Exercise ▸ Repeat the lines of the data exactly, from the first one through the one that contains "Charge: 1 mol".

Information provided ▸
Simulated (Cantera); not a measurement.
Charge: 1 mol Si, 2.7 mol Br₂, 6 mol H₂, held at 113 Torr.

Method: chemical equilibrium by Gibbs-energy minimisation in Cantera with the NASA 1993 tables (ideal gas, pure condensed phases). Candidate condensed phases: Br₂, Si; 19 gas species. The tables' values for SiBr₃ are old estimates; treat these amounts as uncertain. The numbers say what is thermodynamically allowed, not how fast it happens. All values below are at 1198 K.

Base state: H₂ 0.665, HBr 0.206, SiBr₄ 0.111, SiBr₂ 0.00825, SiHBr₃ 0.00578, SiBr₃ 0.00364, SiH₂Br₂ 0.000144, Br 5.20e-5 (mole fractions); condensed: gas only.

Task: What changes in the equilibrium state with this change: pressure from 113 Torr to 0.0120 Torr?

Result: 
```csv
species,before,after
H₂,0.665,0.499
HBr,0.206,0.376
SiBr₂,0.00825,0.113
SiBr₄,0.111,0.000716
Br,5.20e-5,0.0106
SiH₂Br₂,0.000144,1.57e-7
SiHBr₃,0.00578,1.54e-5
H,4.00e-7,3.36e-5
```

Exercise solution ▸
Simulated (Cantera); not a measurement.
Charge: 1 mol Si, 2.7 mol Br₂, 6 mol H₂, held at 113 Torr.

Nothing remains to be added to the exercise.